**EXTRACTED INFORMATION:**
━━━━━━━━━━━━━━━━━━━━
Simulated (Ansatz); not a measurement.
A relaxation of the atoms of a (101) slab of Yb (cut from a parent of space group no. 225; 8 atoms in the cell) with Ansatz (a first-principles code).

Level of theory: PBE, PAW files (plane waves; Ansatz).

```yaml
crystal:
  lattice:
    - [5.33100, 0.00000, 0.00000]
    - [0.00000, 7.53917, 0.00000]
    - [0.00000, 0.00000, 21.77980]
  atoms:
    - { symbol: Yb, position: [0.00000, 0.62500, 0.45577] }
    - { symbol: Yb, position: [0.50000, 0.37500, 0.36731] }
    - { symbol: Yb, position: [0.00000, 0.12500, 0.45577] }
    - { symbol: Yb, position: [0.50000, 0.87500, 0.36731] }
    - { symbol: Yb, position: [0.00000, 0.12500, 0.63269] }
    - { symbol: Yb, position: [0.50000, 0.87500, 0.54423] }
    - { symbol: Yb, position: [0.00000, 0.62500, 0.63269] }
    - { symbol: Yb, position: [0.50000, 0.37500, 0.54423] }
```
━━━━━━━━━━━━━━━━━━━━

**WORK REQUEST:**
Repeat every entry exactly as written above.

**TASK SOLUTION:**
Simulated (Ansatz); not a measurement.
A relaxation of the atoms of a (101) slab of Yb (cut from a parent of space group no. 225; 8 atoms in the cell) with Ansatz (a first-principles code).

Level of theory: PBE, PAW files (plane waves; Ansatz).

```yaml
crystal:
  lattice:
    - [5.33100, 0.00000, 0.00000]
    - [0.00000, 7.53917, 0.00000]
    - [0.00000, 0.00000, 21.77980]
  atoms:
    - { symbol: Yb, position: [0.00000, 0.62500, 0.45577] }
    - { symbol: Yb, position: [0.50000, 0.37500, 0.36731] }
    - { symbol: Yb, position: [0.00000, 0.12500, 0.45577] }
    - { symbol: Yb, position: [0.50000, 0.87500, 0.36731] }
    - { symbol: Yb, position: [0.00000, 0.12500, 0.63269] }
    - { symbol: Yb, position: [0.50000, 0.87500, 0.54423] }
    - { symbol: Yb, position: [0.00000, 0.62500, 0.63269] }
    - { symbol: Yb, position: [0.50000, 0.37500, 0.54423] }
```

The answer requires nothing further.